■ **WORK TASK**
Of all the lines in the entries below, give again exactly those starting at the line containing "The structure of" and ending at the line containing "Case: superlattice of", both ends included, and no others.

··· EXTRACTED RECORDS

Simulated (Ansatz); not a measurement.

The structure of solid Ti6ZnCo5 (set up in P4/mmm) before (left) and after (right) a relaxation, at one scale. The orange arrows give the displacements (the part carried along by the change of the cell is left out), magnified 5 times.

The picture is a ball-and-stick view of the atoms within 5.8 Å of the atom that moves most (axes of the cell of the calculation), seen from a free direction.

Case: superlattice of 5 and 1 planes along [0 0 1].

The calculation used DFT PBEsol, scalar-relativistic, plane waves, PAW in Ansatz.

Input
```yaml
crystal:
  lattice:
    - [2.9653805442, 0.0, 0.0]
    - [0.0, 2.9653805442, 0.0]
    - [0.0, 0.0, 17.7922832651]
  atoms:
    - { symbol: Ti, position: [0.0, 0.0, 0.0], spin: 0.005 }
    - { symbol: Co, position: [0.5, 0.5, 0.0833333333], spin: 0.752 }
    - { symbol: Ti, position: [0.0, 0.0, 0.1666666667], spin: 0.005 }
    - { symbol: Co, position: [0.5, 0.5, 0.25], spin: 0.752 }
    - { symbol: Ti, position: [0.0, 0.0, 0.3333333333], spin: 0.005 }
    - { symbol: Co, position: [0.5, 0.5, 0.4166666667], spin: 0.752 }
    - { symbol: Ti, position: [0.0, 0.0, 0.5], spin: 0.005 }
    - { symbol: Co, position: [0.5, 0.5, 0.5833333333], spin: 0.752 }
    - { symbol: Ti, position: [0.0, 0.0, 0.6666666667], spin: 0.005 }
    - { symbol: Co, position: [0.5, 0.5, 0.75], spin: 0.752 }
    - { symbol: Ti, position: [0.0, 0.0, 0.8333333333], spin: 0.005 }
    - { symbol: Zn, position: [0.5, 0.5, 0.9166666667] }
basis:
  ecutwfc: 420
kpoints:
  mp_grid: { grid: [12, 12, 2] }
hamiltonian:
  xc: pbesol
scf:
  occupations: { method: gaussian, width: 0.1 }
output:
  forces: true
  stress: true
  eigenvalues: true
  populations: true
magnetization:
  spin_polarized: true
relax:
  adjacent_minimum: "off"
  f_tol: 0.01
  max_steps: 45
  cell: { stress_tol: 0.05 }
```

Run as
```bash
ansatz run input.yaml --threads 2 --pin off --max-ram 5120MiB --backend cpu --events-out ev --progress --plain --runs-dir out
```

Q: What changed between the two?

······

■ **ANSWER SPACE**
The structure of solid Ti6ZnCo5 (set up in P4/mmm) before (left) and after (right) a relaxation, at one scale. The orange arrows give the displacements (the part carried along by the change of the cell is left out), magnified 5 times.

The picture is a ball-and-stick view of the atoms within 5.8 Å of the atom that moves most (axes of the cell of the calculation), seen from a free direction.

Case: superlattice of 5 and 1 planes along [0 0 1].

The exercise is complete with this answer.